# # #
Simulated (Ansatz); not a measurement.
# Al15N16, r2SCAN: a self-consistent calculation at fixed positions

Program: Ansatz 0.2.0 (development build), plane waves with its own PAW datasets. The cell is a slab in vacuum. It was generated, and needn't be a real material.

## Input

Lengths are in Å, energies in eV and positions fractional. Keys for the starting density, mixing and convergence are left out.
# # #

**Assignment:** The listing above should be printed again in full, unchanged.

**Answer section:**
Simulated (Ansatz); not a measurement.
# Al15N16, r2SCAN: a self-consistent calculation at fixed positions

Program: Ansatz 0.2.0 (development build), plane waves with its own PAW datasets. The cell is a slab in vacuum. It was generated, and needn't be a real material.

## Input

Lengths are in Å, energies in eV and positions fractional. Keys for the starting density, mixing and convergence are left out.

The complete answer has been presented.